Work task:
Extract the lines from the first line of the records below through the line containing "Task: Rank these", inclusive, and reproduce them exactly as written.

[Entries supplied — start]

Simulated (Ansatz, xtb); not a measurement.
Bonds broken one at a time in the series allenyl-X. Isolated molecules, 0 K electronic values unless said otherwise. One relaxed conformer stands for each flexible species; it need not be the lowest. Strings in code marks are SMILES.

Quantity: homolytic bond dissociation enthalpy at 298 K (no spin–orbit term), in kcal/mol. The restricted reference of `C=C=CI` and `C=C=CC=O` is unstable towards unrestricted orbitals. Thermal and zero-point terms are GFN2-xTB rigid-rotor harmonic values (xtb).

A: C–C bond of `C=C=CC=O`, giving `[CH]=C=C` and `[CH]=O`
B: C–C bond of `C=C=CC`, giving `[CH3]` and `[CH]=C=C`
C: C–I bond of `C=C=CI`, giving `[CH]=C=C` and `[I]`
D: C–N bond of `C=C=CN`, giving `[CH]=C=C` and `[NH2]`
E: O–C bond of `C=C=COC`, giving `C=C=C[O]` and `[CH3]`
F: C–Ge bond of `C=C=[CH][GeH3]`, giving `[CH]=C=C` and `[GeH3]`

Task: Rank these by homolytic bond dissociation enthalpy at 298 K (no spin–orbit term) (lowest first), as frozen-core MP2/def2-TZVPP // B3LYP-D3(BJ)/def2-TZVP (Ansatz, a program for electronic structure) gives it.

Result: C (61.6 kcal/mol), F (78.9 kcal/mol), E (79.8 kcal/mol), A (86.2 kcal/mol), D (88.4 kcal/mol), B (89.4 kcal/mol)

[Entries supplied — finish]

Your solution:
Simulated (Ansatz, xtb); not a measurement.
Bonds broken one at a time in the series allenyl-X. Isolated molecules, 0 K electronic values unless said otherwise. One relaxed conformer stands for each flexible species; it need not be the lowest. Strings in code marks are SMILES.

Quantity: homolytic bond dissociation enthalpy at 298 K (no spin–orbit term), in kcal/mol. The restricted reference of `C=C=CI` and `C=C=CC=O` is unstable towards unrestricted orbitals. Thermal and zero-point terms are GFN2-xTB rigid-rotor harmonic values (xtb).

A: C–C bond of `C=C=CC=O`, giving `[CH]=C=C` and `[CH]=O`
B: C–C bond of `C=C=CC`, giving `[CH3]` and `[CH]=C=C`
C: C–I bond of `C=C=CI`, giving `[CH]=C=C` and `[I]`
D: C–N bond of `C=C=CN`, giving `[CH]=C=C` and `[NH2]`
E: O–C bond of `C=C=COC`, giving `C=C=C[O]` and `[CH3]`
F: C–Ge bond of `C=C=[CH][GeH3]`, giving `[CH]=C=C` and `[GeH3]`

Task: Rank these by homolytic bond dissociation enthalpy at 298 K (no spin–orbit term) (lowest first), as frozen-core MP2/def2-TZVPP // B3LYP-D3(BJ)/def2-TZVP (Ansatz, a program for electronic structure) gives it.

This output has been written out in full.